- ACTIVITY
Every entry must be duplicated precisely as written.

- INPUT DATA
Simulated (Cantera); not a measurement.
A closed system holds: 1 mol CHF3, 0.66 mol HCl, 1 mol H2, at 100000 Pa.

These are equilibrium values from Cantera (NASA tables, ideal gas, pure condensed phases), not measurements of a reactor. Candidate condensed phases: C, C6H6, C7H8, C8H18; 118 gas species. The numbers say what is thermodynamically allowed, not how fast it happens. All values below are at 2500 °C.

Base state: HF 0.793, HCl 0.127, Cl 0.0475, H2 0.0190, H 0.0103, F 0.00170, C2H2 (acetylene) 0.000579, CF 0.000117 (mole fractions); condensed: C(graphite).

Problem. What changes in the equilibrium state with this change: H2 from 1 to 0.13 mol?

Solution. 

- TASK RESPONSE
Simulated (Cantera); not a measurement.
A closed system holds: 1 mol CHF3, 0.66 mol HCl, 1 mol H2, at 100000 Pa.

These are equilibrium values from Cantera (NASA tables, ideal gas, pure condensed phases), not measurements of a reactor. Candidate condensed phases: C, C6H6, C7H8, C8H18; 118 gas species. The numbers say what is thermodynamically allowed, not how fast it happens. All values below are at 2500 °C.

Base state: HF 0.793, HCl 0.127, Cl 0.0475, H2 0.0190, H 0.0103, F 0.00170, C2H2 (acetylene) 0.000579, CF 0.000117 (mole fractions); condensed: C(graphite).

Problem. What changes in the equilibrium state with this change: H2 from 1 to 0.13 mol?

Solution. 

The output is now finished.